================================

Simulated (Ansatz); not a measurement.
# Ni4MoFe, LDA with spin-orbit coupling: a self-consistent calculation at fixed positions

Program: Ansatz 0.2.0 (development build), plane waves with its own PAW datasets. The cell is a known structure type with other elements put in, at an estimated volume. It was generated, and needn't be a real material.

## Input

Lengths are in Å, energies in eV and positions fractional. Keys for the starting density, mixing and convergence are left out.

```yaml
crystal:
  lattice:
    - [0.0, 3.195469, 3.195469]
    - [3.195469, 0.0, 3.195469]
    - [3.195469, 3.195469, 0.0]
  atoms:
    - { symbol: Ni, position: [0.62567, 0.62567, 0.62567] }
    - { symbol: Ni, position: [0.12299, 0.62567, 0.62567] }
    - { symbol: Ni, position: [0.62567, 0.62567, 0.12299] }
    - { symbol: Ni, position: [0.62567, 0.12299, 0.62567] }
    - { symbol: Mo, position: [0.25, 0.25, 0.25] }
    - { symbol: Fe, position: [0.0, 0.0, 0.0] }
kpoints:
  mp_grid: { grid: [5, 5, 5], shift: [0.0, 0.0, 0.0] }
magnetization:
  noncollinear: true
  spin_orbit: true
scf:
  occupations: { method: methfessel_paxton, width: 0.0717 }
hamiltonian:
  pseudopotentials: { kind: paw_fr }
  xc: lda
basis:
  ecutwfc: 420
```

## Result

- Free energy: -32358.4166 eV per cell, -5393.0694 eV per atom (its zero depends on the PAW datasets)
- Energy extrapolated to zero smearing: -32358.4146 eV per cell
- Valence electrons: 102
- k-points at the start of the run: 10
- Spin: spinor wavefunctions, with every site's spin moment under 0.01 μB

================================

_Task item_: In the material above, transcribe exactly the lines beginning at the one with "- Free energy: -32358.4166" and ending at the one with "- k-points at the start of the run: 10", both included.

_Task response_:
- Free energy: -32358.4166 eV per cell, -5393.0694 eV per atom (its zero depends on the PAW datasets)
- Energy extrapolated to zero smearing: -32358.4146 eV per cell
- Valence electrons: 102
- k-points at the start of the run: 10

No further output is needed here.